■ **Requirement**
Of the records that follow, copy only the lines from the line containing "### 3 The vertical" to the line containing "The basis set ANO-RCC-MB", both included, exactly as written.

■ **Entries shown**

=-=-=-=-=

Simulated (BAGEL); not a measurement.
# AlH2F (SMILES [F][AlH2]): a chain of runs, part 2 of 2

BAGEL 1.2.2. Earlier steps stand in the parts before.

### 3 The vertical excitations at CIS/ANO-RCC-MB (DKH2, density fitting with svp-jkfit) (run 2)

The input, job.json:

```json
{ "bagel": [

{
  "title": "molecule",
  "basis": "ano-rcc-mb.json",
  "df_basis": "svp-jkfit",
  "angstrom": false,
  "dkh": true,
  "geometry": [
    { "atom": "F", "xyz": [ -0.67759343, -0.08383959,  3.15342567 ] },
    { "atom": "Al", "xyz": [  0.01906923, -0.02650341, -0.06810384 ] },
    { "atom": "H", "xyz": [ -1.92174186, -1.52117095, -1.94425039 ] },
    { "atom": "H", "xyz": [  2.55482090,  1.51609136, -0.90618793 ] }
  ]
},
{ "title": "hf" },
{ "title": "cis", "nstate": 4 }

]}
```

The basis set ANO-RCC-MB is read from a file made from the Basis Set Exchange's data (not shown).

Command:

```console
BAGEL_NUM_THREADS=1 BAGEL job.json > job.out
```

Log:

=-=-=-=-=

■ **Written solution**
### 3 The vertical excitations at CIS/ANO-RCC-MB (DKH2, density fitting with svp-jkfit) (run 2)

The input, job.json:

```json
{ "bagel": [

{
  "title": "molecule",
  "basis": "ano-rcc-mb.json",
  "df_basis": "svp-jkfit",
  "angstrom": false,
  "dkh": true,
  "geometry": [
    { "atom": "F", "xyz": [ -0.67759343, -0.08383959,  3.15342567 ] },
    { "atom": "Al", "xyz": [  0.01906923, -0.02650341, -0.06810384 ] },
    { "atom": "H", "xyz": [ -1.92174186, -1.52117095, -1.94425039 ] },
    { "atom": "H", "xyz": [  2.55482090,  1.51609136, -0.90618793 ] }
  ]
},
{ "title": "hf" },
{ "title": "cis", "nstate": 4 }

]}
```

The basis set ANO-RCC-MB is read from a file made from the Basis Set Exchange's data (not shown).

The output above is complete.